» **The data**:
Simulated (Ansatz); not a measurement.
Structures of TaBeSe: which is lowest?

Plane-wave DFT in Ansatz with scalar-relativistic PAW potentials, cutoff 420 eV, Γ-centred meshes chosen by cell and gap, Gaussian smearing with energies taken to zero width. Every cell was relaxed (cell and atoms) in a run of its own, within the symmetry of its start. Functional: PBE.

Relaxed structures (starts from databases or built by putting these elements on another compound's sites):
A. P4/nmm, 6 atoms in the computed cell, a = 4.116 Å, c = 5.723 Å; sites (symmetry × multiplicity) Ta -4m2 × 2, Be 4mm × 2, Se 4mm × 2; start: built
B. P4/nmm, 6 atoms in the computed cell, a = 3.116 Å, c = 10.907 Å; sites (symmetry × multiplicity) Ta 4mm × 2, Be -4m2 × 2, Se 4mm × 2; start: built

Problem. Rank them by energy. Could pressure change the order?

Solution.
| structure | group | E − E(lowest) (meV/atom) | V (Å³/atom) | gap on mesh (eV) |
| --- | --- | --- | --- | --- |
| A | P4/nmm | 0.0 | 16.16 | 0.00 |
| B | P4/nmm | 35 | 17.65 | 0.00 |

» **Work item**: Restate the data above word for word. Leave nothing out.

» **Response box**:
Simulated (Ansatz); not a measurement.
Structures of TaBeSe: which is lowest?

Plane-wave DFT in Ansatz with scalar-relativistic PAW potentials, cutoff 420 eV, Γ-centred meshes chosen by cell and gap, Gaussian smearing with energies taken to zero width. Every cell was relaxed (cell and atoms) in a run of its own, within the symmetry of its start. Functional: PBE.

Relaxed structures (starts from databases or built by putting these elements on another compound's sites):
A. P4/nmm, 6 atoms in the computed cell, a = 4.116 Å, c = 5.723 Å; sites (symmetry × multiplicity) Ta -4m2 × 2, Be 4mm × 2, Se 4mm × 2; start: built
B. P4/nmm, 6 atoms in the computed cell, a = 3.116 Å, c = 10.907 Å; sites (symmetry × multiplicity) Ta 4mm × 2, Be -4m2 × 2, Se 4mm × 2; start: built

Problem. Rank them by energy. Could pressure change the order?

Solution.
| structure | group | E − E(lowest) (meV/atom) | V (Å³/atom) | gap on mesh (eV) |
| --- | --- | --- | --- | --- |
| A | P4/nmm | 0.0 | 16.16 | 0.00 |
| B | P4/nmm | 35 | 17.65 | 0.00 |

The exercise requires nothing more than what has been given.